Source data:
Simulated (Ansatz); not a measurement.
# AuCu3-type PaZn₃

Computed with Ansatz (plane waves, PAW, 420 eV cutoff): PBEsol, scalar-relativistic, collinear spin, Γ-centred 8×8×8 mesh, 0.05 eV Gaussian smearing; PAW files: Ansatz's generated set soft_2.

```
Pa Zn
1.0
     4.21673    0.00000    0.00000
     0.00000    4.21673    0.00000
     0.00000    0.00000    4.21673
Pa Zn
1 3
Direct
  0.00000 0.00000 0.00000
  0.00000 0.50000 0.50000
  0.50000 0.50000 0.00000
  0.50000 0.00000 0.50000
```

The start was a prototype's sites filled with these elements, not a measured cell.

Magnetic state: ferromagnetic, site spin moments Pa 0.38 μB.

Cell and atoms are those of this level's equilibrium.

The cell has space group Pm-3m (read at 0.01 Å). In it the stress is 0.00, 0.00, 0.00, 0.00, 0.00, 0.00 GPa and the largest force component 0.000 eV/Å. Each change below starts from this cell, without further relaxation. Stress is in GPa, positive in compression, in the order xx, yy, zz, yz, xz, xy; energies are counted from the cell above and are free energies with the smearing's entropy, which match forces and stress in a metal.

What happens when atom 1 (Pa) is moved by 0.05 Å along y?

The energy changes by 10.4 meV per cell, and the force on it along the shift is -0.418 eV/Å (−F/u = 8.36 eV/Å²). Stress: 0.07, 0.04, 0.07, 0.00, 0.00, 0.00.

Required action: The data above is to be returned exactly, with nothing altered.

Response:
Simulated (Ansatz); not a measurement.
# AuCu3-type PaZn₃

Computed with Ansatz (plane waves, PAW, 420 eV cutoff): PBEsol, scalar-relativistic, collinear spin, Γ-centred 8×8×8 mesh, 0.05 eV Gaussian smearing; PAW files: Ansatz's generated set soft_2.

```
Pa Zn
1.0
     4.21673    0.00000    0.00000
     0.00000    4.21673    0.00000
     0.00000    0.00000    4.21673
Pa Zn
1 3
Direct
  0.00000 0.00000 0.00000
  0.00000 0.50000 0.50000
  0.50000 0.50000 0.00000
  0.50000 0.00000 0.50000
```

The start was a prototype's sites filled with these elements, not a measured cell.

Magnetic state: ferromagnetic, site spin moments Pa 0.38 μB.

Cell and atoms are those of this level's equilibrium.

The cell has space group Pm-3m (read at 0.01 Å). In it the stress is 0.00, 0.00, 0.00, 0.00, 0.00, 0.00 GPa and the largest force component 0.000 eV/Å. Each change below starts from this cell, without further relaxation. Stress is in GPa, positive in compression, in the order xx, yy, zz, yz, xz, xy; energies are counted from the cell above and are free energies with the smearing's entropy, which match forces and stress in a metal.

What happens when atom 1 (Pa) is moved by 0.05 Å along y?

The energy changes by 10.4 meV per cell, and the force on it along the shift is -0.418 eV/Å (−F/u = 8.36 eV/Å²). Stress: 0.07, 0.04, 0.07, 0.00, 0.00, 0.00.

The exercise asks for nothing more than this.